---------------

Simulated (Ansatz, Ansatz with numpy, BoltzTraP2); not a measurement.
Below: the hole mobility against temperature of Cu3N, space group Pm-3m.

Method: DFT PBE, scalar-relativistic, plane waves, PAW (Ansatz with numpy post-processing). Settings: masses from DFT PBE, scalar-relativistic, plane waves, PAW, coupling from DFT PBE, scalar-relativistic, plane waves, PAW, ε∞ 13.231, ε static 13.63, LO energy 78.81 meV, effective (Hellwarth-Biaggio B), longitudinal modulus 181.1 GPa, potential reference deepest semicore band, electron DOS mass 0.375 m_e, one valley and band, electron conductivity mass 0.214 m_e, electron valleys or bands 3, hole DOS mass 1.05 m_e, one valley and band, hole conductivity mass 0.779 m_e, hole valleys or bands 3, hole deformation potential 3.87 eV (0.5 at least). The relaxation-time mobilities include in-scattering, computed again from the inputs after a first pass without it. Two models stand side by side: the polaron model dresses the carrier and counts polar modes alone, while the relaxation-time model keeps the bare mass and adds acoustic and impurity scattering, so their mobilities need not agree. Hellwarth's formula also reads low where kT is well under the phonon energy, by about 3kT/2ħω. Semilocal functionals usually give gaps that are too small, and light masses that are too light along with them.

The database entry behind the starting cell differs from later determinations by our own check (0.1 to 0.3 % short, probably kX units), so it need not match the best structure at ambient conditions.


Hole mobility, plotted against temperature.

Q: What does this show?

---------------

§ Assigned task
Repeat exactly the lines of the listing from its first line through the line that holds "Below: the hole". Nothing else should appear.

§ Written response
Simulated (Ansatz, Ansatz with numpy, BoltzTraP2); not a measurement.
Below: the hole mobility against temperature of Cu3N, space group Pm-3m.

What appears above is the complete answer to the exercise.